━━━━━ Supplied data ━━━━━

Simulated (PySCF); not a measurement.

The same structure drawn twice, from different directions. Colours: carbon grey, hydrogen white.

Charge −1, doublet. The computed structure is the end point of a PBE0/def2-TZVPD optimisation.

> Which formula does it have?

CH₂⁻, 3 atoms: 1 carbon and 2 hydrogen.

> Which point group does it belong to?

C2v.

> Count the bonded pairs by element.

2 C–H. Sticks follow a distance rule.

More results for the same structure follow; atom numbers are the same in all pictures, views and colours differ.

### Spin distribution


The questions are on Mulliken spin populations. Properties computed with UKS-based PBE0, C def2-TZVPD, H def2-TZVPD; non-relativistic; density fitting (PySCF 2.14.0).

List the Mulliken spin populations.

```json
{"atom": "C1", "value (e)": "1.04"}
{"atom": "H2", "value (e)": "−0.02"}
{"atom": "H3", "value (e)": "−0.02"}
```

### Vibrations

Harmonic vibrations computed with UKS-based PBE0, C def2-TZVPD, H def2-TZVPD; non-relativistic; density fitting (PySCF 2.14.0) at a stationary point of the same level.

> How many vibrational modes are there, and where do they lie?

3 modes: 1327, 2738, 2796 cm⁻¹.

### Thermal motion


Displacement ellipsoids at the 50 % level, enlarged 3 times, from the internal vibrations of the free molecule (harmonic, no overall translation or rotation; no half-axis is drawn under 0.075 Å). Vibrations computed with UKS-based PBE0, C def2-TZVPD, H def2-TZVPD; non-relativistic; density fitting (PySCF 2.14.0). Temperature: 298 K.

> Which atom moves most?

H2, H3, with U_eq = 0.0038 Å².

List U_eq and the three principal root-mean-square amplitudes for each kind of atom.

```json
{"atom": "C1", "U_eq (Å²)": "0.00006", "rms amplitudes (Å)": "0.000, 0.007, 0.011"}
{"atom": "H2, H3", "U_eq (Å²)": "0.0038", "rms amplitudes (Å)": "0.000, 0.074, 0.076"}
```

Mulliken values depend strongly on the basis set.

━━━━━

- Requirement
Repeat the entries above exactly, beginning at their first line and ending with the line that contains "it belong to?", with nothing added.

- Written response
Simulated (PySCF); not a measurement.

The same structure drawn twice, from different directions. Colours: carbon grey, hydrogen white.

Charge −1, doublet. The computed structure is the end point of a PBE0/def2-TZVPD optimisation.

> Which formula does it have?

CH₂⁻, 3 atoms: 1 carbon and 2 hydrogen.

> Which point group does it belong to?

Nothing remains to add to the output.